> Brief
Line by line, transcribe the listing below exactly.

=== Section Start ===

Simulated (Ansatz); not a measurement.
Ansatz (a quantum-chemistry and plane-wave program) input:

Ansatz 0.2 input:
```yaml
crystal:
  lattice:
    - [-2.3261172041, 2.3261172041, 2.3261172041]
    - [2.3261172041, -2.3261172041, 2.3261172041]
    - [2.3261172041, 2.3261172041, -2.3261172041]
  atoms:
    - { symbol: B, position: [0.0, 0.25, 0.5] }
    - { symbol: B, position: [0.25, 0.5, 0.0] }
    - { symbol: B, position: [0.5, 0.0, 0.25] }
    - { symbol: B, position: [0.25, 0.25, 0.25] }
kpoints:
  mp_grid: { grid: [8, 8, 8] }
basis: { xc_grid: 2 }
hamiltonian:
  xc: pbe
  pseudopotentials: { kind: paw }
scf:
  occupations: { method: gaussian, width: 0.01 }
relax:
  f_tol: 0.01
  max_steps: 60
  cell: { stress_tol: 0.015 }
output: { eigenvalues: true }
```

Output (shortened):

=== Section End ===

> Exercise answer
Simulated (Ansatz); not a measurement.
Ansatz (a quantum-chemistry and plane-wave program) input:

Ansatz 0.2 input:
```yaml
crystal:
  lattice:
    - [-2.3261172041, 2.3261172041, 2.3261172041]
    - [2.3261172041, -2.3261172041, 2.3261172041]
    - [2.3261172041, 2.3261172041, -2.3261172041]
  atoms:
    - { symbol: B, position: [0.0, 0.25, 0.5] }
    - { symbol: B, position: [0.25, 0.5, 0.0] }
    - { symbol: B, position: [0.5, 0.0, 0.25] }
    - { symbol: B, position: [0.25, 0.25, 0.25] }
kpoints:
  mp_grid: { grid: [8, 8, 8] }
basis: { xc_grid: 2 }
hamiltonian:
  xc: pbe
  pseudopotentials: { kind: paw }
scf:
  occupations: { method: gaussian, width: 0.01 }
relax:
  f_tol: 0.01
  max_steps: 60
  cell: { stress_tol: 0.015 }
output: { eigenvalues: true }
```

Output (shortened):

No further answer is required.